DATA UNDER STUDY =
* * * * * * *
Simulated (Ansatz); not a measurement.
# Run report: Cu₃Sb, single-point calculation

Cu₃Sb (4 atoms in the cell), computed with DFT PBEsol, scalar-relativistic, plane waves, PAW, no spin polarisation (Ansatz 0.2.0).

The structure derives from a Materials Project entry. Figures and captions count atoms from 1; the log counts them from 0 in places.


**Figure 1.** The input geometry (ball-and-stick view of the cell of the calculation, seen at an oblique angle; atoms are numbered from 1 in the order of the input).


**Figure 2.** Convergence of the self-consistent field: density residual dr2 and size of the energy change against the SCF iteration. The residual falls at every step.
* * * * * * *

WORK INSTRUCTION = Transcribe the entries above exactly.

WORKED SOLUTION =
Simulated (Ansatz); not a measurement.
# Run report: Cu₃Sb, single-point calculation

Cu₃Sb (4 atoms in the cell), computed with DFT PBEsol, scalar-relativistic, plane waves, PAW, no spin polarisation (Ansatz 0.2.0).

The structure derives from a Materials Project entry. Figures and captions count atoms from 1; the log counts them from 0 in places.


**Figure 1.** The input geometry (ball-and-stick view of the cell of the calculation, seen at an oblique angle; atoms are numbered from 1 in the order of the input).


**Figure 2.** Convergence of the self-consistent field: density residual dr2 and size of the energy change against the SCF iteration. The residual falls at every step.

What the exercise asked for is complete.